### REQUIRED ACTION
Return each record shown beneath, word for word.

AVAILABLE DATA below:

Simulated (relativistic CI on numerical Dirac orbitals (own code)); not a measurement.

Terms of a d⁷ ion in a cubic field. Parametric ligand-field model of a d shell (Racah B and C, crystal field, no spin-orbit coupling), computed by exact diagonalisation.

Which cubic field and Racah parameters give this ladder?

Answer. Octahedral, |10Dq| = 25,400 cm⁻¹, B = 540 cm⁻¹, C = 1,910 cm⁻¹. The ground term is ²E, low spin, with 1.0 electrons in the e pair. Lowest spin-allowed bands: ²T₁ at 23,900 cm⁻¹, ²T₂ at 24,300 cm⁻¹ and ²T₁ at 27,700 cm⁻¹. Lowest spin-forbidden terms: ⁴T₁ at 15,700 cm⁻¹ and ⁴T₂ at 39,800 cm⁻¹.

End of AVAILABLE DATA.

### TASK OUTPUT
Simulated (relativistic CI on numerical Dirac orbitals (own code)); not a measurement.

Terms of a d⁷ ion in a cubic field. Parametric ligand-field model of a d shell (Racah B and C, crystal field, no spin-orbit coupling), computed by exact diagonalisation.

Which cubic field and Racah parameters give this ladder?

Answer. Octahedral, |10Dq| = 25,400 cm⁻¹, B = 540 cm⁻¹, C = 1,910 cm⁻¹. The ground term is ²E, low spin, with 1.0 electrons in the e pair. Lowest spin-allowed bands: ²T₁ at 23,900 cm⁻¹, ²T₂ at 24,300 cm⁻¹ and ²T₁ at 27,700 cm⁻¹. Lowest spin-forbidden terms: ⁴T₁ at 15,700 cm⁻¹ and ⁴T₂ at 39,800 cm⁻¹.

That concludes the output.